-- WORK ORDER --
From the first line through the line containing "The crystal itself, as", transcribe the records exactly and include no other lines.

━━━━━ STUDY MATERIAL

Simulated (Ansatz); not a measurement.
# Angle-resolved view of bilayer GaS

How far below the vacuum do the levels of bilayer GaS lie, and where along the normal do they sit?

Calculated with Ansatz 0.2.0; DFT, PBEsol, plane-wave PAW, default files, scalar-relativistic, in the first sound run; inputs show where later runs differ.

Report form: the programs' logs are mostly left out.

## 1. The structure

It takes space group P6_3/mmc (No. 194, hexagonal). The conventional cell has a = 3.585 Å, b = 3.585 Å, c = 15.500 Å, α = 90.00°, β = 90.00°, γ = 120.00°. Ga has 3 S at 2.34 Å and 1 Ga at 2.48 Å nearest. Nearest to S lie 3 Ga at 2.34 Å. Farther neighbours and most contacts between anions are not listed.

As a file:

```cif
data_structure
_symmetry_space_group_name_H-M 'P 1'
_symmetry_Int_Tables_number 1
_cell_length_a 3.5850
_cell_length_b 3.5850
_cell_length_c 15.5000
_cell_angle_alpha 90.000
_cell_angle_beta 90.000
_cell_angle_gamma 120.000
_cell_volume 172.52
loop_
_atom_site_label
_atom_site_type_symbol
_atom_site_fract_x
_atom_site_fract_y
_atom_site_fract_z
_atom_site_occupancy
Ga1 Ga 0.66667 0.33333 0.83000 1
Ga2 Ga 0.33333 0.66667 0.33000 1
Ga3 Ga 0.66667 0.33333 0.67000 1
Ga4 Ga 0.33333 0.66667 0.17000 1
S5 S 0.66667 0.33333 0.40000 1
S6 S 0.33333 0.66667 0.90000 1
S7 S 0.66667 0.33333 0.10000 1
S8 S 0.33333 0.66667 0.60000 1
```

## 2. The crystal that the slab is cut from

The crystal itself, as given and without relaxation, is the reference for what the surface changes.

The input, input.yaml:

━━━━━━━━━━

-- TASK ANSWER --
Simulated (Ansatz); not a measurement.
# Angle-resolved view of bilayer GaS

How far below the vacuum do the levels of bilayer GaS lie, and where along the normal do they sit?

Calculated with Ansatz 0.2.0; DFT, PBEsol, plane-wave PAW, default files, scalar-relativistic, in the first sound run; inputs show where later runs differ.

Report form: the programs' logs are mostly left out.

## 1. The structure

It takes space group P6_3/mmc (No. 194, hexagonal). The conventional cell has a = 3.585 Å, b = 3.585 Å, c = 15.500 Å, α = 90.00°, β = 90.00°, γ = 120.00°. Ga has 3 S at 2.34 Å and 1 Ga at 2.48 Å nearest. Nearest to S lie 3 Ga at 2.34 Å. Farther neighbours and most contacts between anions are not listed.

As a file:

```cif
data_structure
_symmetry_space_group_name_H-M 'P 1'
_symmetry_Int_Tables_number 1
_cell_length_a 3.5850
_cell_length_b 3.5850
_cell_length_c 15.5000
_cell_angle_alpha 90.000
_cell_angle_beta 90.000
_cell_angle_gamma 120.000
_cell_volume 172.52
loop_
_atom_site_label
_atom_site_type_symbol
_atom_site_fract_x
_atom_site_fract_y
_atom_site_fract_z
_atom_site_occupancy
Ga1 Ga 0.66667 0.33333 0.83000 1
Ga2 Ga 0.33333 0.66667 0.33000 1
Ga3 Ga 0.66667 0.33333 0.67000 1
Ga4 Ga 0.33333 0.66667 0.17000 1
S5 S 0.66667 0.33333 0.40000 1
S6 S 0.33333 0.66667 0.90000 1
S7 S 0.66667 0.33333 0.10000 1
S8 S 0.33333 0.66667 0.60000 1
```

## 2. The crystal that the slab is cut from

The crystal itself, as given and without relaxation, is the reference for what the surface changes.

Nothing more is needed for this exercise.